Recorded data:
----------------

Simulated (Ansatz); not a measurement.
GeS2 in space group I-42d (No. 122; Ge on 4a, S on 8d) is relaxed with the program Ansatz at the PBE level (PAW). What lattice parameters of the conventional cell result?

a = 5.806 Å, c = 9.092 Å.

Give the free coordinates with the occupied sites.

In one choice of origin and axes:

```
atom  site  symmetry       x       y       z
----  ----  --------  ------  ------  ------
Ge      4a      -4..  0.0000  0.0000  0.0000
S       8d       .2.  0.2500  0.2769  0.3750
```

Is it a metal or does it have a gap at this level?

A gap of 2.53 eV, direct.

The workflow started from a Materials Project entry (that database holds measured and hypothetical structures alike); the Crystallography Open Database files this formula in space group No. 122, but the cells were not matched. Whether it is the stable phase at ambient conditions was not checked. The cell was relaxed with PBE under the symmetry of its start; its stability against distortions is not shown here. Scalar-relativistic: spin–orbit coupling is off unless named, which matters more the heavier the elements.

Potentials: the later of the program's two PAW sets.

----------------

Exercise: Would you print, exactly as written, every line above from the one holding "GeS2 in space" through the one holding "The workflow started", with both included and no other lines?

Response area:
GeS2 in space group I-42d (No. 122; Ge on 4a, S on 8d) is relaxed with the program Ansatz at the PBE level (PAW). What lattice parameters of the conventional cell result?

a = 5.806 Å, c = 9.092 Å.

Give the free coordinates with the occupied sites.

In one choice of origin and axes:

```
atom  site  symmetry       x       y       z
----  ----  --------  ------  ------  ------
Ge      4a      -4..  0.0000  0.0000  0.0000
S       8d       .2.  0.2500  0.2769  0.3750
```

Is it a metal or does it have a gap at this level?

A gap of 2.53 eV, direct.

The workflow started from a Materials Project entry (that database holds measured and hypothetical structures alike); the Crystallography Open Database files this formula in space group No. 122, but the cells were not matched. Whether it is the stable phase at ambient conditions was not checked. The cell was relaxed with PBE under the symmetry of its start; its stability against distortions is not shown here. Scalar-relativistic: spin–orbit coupling is off unless named, which matters more the heavier the elements.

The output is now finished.